##### DATASET RECORDS #####
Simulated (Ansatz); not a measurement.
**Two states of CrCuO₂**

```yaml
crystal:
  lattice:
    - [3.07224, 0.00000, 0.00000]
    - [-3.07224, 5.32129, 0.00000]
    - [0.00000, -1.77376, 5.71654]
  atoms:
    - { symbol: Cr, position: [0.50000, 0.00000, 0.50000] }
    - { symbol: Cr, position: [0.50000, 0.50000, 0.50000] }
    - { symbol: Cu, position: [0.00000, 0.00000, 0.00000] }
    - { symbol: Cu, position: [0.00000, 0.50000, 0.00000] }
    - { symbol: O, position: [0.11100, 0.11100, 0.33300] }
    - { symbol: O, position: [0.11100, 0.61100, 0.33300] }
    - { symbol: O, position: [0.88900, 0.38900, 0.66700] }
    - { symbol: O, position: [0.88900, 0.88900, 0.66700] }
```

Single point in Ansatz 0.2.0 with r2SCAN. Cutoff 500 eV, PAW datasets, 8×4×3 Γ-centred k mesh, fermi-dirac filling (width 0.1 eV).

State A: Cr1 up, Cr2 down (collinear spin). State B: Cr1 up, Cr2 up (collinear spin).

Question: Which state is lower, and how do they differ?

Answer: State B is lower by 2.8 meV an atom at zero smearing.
#####

Each line from the top of the material above through the line containing "Question: Which state" must be output exactly, and no other line.

## PROBLEM SOLUTION
Simulated (Ansatz); not a measurement.
**Two states of CrCuO₂**

```yaml
crystal:
  lattice:
    - [3.07224, 0.00000, 0.00000]
    - [-3.07224, 5.32129, 0.00000]
    - [0.00000, -1.77376, 5.71654]
  atoms:
    - { symbol: Cr, position: [0.50000, 0.00000, 0.50000] }
    - { symbol: Cr, position: [0.50000, 0.50000, 0.50000] }
    - { symbol: Cu, position: [0.00000, 0.00000, 0.00000] }
    - { symbol: Cu, position: [0.00000, 0.50000, 0.00000] }
    - { symbol: O, position: [0.11100, 0.11100, 0.33300] }
    - { symbol: O, position: [0.11100, 0.61100, 0.33300] }
    - { symbol: O, position: [0.88900, 0.38900, 0.66700] }
    - { symbol: O, position: [0.88900, 0.88900, 0.66700] }
```

Single point in Ansatz 0.2.0 with r2SCAN. Cutoff 500 eV, PAW datasets, 8×4×3 Γ-centred k mesh, fermi-dirac filling (width 0.1 eV).

State A: Cr1 up, Cr2 down (collinear spin). State B: Cr1 up, Cr2 up (collinear spin).

Question: Which state is lower, and how do they differ?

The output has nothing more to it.